◆ Assignment: All lines up to and including the one that contains "The numbers are" are to be transcribed exactly, starting from the first line of the records.

◆ Recorded data:
══════════
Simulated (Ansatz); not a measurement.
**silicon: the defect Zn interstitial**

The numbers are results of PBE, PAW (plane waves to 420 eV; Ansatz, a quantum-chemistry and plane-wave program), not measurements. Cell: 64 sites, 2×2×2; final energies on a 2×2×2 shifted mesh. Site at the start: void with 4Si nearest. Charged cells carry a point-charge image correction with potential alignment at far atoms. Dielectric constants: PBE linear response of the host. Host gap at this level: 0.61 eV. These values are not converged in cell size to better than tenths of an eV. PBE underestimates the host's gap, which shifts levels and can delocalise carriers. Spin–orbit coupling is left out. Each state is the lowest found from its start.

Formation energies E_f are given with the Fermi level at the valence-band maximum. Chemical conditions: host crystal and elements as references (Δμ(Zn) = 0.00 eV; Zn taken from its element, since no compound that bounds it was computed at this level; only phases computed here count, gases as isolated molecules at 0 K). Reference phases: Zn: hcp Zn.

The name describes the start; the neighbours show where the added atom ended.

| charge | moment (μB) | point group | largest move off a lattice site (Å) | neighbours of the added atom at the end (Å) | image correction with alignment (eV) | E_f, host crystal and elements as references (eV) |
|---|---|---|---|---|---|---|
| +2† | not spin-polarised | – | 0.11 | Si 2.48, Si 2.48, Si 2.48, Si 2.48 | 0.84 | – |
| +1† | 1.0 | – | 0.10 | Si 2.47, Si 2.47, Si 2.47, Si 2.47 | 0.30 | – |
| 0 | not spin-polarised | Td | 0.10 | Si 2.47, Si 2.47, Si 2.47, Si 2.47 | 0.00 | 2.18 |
══════════

◆ Written response:
Simulated (Ansatz); not a measurement.
**silicon: the defect Zn interstitial**

The numbers are results of PBE, PAW (plane waves to 420 eV; Ansatz, a quantum-chemistry and plane-wave program), not measurements. Cell: 64 sites, 2×2×2; final energies on a 2×2×2 shifted mesh. Site at the start: void with 4Si nearest. Charged cells carry a point-charge image correction with potential alignment at far atoms. Dielectric constants: PBE linear response of the host. Host gap at this level: 0.61 eV. These values are not converged in cell size to better than tenths of an eV. PBE underestimates the host's gap, which shifts levels and can delocalise carriers. Spin–orbit coupling is left out. Each state is the lowest found from its start.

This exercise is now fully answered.